Every line from the beginning of the records below up to the one holding "# Nd2Bi4O8Br2I, a" should be quoted exactly; leave out the rest.

**INPUT DATA:**
__________
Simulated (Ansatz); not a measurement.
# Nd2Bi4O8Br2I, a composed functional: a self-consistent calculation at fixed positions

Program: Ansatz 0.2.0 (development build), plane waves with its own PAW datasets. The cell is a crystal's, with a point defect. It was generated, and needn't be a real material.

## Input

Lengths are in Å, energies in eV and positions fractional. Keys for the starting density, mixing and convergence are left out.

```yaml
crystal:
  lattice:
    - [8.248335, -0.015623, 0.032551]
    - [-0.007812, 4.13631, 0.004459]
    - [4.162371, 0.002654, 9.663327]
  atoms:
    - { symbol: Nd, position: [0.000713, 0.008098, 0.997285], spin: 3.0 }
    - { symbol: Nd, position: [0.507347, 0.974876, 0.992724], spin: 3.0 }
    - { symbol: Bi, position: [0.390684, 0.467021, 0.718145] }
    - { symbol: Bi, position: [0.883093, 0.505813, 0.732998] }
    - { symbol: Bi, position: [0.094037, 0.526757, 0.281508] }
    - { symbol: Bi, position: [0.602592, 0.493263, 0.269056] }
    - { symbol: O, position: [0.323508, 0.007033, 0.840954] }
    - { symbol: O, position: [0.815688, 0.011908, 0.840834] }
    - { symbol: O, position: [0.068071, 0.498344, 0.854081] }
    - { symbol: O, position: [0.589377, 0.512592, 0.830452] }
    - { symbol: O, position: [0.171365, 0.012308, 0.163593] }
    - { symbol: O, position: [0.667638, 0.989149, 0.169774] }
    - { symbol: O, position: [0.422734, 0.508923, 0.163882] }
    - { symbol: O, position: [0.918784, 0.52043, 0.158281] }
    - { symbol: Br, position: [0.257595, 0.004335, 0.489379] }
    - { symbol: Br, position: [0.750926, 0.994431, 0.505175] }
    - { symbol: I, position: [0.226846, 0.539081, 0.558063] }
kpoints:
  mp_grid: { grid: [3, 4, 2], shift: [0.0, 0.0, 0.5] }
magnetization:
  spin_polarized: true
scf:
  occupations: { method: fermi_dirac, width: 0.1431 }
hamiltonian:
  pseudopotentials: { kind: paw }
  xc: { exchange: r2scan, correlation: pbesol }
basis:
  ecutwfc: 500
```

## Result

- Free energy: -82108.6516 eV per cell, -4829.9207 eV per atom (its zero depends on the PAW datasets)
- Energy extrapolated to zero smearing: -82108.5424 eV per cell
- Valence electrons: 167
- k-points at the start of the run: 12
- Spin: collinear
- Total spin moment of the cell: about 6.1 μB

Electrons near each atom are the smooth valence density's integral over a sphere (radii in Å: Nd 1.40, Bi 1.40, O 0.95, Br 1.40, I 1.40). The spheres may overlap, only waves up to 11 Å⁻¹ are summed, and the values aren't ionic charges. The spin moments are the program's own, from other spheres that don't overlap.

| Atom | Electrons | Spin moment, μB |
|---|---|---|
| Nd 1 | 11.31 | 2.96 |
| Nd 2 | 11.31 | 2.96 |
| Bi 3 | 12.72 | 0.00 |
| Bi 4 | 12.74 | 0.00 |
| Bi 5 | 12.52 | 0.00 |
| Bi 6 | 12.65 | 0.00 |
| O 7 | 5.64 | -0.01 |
__________

**TASK ANSWER:**
Simulated (Ansatz); not a measurement.
# Nd2Bi4O8Br2I, a composed functional: a self-consistent calculation at fixed positions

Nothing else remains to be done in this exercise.